*Assigned task*.
Repeat the records below line by line, exactly, finishing on the line that contains "S2–Ac1–F3 | 110.8 |".

---*---

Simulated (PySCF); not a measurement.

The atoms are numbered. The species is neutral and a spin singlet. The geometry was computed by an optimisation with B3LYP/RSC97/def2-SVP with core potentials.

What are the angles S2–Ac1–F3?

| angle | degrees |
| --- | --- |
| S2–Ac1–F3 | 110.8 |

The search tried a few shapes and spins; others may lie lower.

---*---

*Task response*.
Simulated (PySCF); not a measurement.

The atoms are numbered. The species is neutral and a spin singlet. The geometry was computed by an optimisation with B3LYP/RSC97/def2-SVP with core potentials.

What are the angles S2–Ac1–F3?

| angle | degrees |
| --- | --- |
| S2–Ac1–F3 | 110.8 |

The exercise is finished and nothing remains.